Nothing in the data should be left out, so repeat it all exactly.

*** Begin section ***
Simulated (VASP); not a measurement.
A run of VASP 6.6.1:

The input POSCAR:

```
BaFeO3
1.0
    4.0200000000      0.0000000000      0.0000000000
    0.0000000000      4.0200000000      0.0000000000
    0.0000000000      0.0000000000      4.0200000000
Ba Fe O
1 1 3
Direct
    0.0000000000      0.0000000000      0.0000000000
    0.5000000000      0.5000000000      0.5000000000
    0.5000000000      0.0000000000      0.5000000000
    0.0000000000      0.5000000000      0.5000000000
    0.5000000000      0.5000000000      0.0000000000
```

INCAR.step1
*** End section ***

* _EXERCISE OUTPUT_:
Simulated (VASP); not a measurement.
A run of VASP 6.6.1:

The input POSCAR:

```
BaFeO3
1.0
    4.0200000000      0.0000000000      0.0000000000
    0.0000000000      4.0200000000      0.0000000000
    0.0000000000      0.0000000000      4.0200000000
Ba Fe O
1 1 3
Direct
    0.0000000000      0.0000000000      0.0000000000
    0.5000000000      0.5000000000      0.5000000000
    0.5000000000      0.0000000000      0.5000000000
    0.0000000000      0.5000000000      0.5000000000
    0.5000000000      0.5000000000      0.0000000000
```

INCAR.step1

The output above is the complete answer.